■ WORK TASK
Copy the listing below line for line, starting at its first line and ending with the line that has "How do electrons" in it. Add nothing.

+++

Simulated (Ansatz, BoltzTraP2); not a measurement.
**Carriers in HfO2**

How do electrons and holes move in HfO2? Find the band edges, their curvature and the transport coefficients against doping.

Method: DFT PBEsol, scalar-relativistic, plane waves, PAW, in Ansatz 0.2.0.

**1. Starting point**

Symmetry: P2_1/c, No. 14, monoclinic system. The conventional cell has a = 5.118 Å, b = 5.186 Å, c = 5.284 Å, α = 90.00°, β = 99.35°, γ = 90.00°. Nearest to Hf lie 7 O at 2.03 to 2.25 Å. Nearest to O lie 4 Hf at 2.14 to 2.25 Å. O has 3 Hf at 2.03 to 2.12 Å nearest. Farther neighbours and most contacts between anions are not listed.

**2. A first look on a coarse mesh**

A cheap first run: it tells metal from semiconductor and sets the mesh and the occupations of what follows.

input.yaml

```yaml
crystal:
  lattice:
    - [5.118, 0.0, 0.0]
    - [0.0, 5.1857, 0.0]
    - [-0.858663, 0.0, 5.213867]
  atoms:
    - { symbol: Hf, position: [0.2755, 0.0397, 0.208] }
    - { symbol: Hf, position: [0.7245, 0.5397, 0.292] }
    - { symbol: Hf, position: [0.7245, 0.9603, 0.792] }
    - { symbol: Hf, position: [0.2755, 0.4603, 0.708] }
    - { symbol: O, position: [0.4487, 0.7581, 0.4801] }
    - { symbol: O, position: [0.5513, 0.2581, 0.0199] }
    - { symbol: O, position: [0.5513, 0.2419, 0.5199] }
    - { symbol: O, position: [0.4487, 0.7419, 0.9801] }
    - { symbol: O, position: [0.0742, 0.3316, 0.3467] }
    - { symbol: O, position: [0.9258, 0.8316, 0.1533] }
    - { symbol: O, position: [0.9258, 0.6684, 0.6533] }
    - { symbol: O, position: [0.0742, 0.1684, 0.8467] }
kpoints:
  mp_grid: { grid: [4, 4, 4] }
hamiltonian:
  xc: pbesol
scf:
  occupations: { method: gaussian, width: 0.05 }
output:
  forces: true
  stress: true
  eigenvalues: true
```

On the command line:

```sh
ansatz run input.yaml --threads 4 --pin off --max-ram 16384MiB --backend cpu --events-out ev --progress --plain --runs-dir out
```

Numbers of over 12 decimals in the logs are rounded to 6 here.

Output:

+++

■ RESPONSE BOX
Simulated (Ansatz, BoltzTraP2); not a measurement.
**Carriers in HfO2**

How do electrons and holes move in HfO2? Find the band edges, their curvature and the transport coefficients against doping.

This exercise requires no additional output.